= = = =

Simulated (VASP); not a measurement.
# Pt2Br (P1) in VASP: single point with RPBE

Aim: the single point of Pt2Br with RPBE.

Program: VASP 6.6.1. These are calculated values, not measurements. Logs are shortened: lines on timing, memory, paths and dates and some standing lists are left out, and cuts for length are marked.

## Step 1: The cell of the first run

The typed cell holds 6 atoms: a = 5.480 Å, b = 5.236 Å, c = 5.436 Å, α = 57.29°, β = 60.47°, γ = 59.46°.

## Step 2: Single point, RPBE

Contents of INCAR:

= = = =

* [WORK INSTRUCTION]: The reply should consist of the full listing, copied exactly.

* [EXPECTED ANSWER]:
Simulated (VASP); not a measurement.
# Pt2Br (P1) in VASP: single point with RPBE

Aim: the single point of Pt2Br with RPBE.

Program: VASP 6.6.1. These are calculated values, not measurements. Logs are shortened: lines on timing, memory, paths and dates and some standing lists are left out, and cuts for length are marked.

## Step 1: The cell of the first run

The typed cell holds 6 atoms: a = 5.480 Å, b = 5.236 Å, c = 5.436 Å, α = 57.29°, β = 60.47°, γ = 59.46°.

## Step 2: Single point, RPBE

Contents of INCAR:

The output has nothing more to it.